═══ RAW DATA ═══
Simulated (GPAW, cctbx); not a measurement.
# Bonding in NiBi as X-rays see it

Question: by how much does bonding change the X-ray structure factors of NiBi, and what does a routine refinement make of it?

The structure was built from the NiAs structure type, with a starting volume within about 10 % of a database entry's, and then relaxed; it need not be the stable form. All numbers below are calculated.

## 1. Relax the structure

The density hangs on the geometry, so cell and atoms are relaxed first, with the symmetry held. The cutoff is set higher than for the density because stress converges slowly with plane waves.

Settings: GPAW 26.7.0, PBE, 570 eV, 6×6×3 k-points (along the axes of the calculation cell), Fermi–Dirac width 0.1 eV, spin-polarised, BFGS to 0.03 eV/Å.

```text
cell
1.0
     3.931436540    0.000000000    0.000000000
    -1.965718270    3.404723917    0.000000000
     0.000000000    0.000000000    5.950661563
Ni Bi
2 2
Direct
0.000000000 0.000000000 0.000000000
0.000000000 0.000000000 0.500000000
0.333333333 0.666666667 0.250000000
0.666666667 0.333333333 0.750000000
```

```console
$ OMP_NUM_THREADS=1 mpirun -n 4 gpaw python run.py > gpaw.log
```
═══

REQUIRED ACTION:
Write the records out again, character for character.

ANSWER AREA:
Simulated (GPAW, cctbx); not a measurement.
# Bonding in NiBi as X-rays see it

Question: by how much does bonding change the X-ray structure factors of NiBi, and what does a routine refinement make of it?

The structure was built from the NiAs structure type, with a starting volume within about 10 % of a database entry's, and then relaxed; it need not be the stable form. All numbers below are calculated.

## 1. Relax the structure

The density hangs on the geometry, so cell and atoms are relaxed first, with the symmetry held. The cutoff is set higher than for the density because stress converges slowly with plane waves.

Settings: GPAW 26.7.0, PBE, 570 eV, 6×6×3 k-points (along the axes of the calculation cell), Fermi–Dirac width 0.1 eV, spin-polarised, BFGS to 0.03 eV/Å.

```text
cell
1.0
     3.931436540    0.000000000    0.000000000
    -1.965718270    3.404723917    0.000000000
     0.000000000    0.000000000    5.950661563
Ni Bi
2 2
Direct
0.000000000 0.000000000 0.000000000
0.000000000 0.000000000 0.500000000
0.333333333 0.666666667 0.250000000
0.666666667 0.333333333 0.750000000
```

```console
$ OMP_NUM_THREADS=1 mpirun -n 4 gpaw python run.py > gpaw.log
```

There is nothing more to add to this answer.